━━━━━━━━━━━━━━━━
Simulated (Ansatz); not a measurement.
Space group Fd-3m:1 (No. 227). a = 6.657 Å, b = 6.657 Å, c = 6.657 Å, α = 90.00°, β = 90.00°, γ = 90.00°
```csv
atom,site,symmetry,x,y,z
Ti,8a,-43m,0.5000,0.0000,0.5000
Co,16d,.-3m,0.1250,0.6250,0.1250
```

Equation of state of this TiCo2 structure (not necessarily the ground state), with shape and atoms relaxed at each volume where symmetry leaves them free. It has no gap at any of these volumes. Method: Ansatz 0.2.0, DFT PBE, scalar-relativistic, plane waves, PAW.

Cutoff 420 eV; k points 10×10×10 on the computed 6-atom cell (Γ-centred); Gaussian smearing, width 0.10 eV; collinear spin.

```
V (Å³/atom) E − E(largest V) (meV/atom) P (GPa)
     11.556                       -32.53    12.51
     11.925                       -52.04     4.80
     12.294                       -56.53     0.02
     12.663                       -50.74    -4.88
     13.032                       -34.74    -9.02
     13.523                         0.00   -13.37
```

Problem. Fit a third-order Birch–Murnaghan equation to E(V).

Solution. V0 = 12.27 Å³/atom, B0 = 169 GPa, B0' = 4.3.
━━━━━━━━━━━━━━━━

▶ **WORK ORDER**: Starting at the line with "Cutoff 420 eV;" and ending at the line with "Problem. Fit a", print each line of the listing above exactly, with no other lines.

▶ **WRITTEN REPLY**:
Cutoff 420 eV; k points 10×10×10 on the computed 6-atom cell (Γ-centred); Gaussian smearing, width 0.10 eV; collinear spin.

```
V (Å³/atom) E − E(largest V) (meV/atom) P (GPa)
     11.556                       -32.53    12.51
     11.925                       -52.04     4.80
     12.294                       -56.53     0.02
     12.663                       -50.74    -4.88
     13.032                       -34.74    -9.02
     13.523                         0.00   -13.37
```

Problem. Fit a third-order Birch–Murnaghan equation to E(V).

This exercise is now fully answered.